* Provided records:
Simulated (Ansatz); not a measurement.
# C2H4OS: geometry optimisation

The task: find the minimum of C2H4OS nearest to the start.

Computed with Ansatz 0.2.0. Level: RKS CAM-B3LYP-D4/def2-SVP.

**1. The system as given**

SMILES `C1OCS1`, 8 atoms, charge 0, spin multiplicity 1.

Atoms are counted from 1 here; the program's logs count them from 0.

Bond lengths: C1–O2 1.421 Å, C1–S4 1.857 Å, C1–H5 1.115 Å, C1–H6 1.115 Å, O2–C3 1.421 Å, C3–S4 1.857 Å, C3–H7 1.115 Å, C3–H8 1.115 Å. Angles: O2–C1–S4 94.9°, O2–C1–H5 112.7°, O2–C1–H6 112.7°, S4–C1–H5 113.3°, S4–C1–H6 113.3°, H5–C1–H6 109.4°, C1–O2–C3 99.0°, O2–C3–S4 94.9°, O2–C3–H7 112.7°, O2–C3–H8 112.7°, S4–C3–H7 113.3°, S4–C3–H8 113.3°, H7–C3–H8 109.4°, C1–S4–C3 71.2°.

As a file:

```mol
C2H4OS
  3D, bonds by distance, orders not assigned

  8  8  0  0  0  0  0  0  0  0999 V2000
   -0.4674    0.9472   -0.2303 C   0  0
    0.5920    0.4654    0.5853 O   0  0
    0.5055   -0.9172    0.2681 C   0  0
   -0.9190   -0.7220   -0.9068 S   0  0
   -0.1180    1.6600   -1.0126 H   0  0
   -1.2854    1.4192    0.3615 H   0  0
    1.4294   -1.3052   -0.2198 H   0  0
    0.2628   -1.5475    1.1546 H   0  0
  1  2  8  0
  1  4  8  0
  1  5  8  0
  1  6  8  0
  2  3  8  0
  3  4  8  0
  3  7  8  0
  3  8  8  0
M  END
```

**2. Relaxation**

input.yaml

* Work task: Could you output, exactly and with nothing else, the lines from the start of the records through the line containing "Atoms are counted"?

* Your solution:
Simulated (Ansatz); not a measurement.
# C2H4OS: geometry optimisation

The task: find the minimum of C2H4OS nearest to the start.

Computed with Ansatz 0.2.0. Level: RKS CAM-B3LYP-D4/def2-SVP.

**1. The system as given**

SMILES `C1OCS1`, 8 atoms, charge 0, spin multiplicity 1.

Atoms are counted from 1 here; the program's logs count them from 0.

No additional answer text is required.